#### [WORK ITEM]
Please write out, exactly as given, every line of the entries below up to and including the line with "# Cs2Hf2Zn2Se6, PBE: a".

#### [RECORDS SUPPLIED]

==========

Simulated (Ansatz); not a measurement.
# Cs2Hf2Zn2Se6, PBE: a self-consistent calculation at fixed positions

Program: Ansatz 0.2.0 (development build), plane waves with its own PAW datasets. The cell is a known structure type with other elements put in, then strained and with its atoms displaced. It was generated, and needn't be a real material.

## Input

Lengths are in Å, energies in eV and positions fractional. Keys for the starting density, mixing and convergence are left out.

==========

#### [RESULT]
Simulated (Ansatz); not a measurement.
# Cs2Hf2Zn2Se6, PBE: a self-consistent calculation at fixed positions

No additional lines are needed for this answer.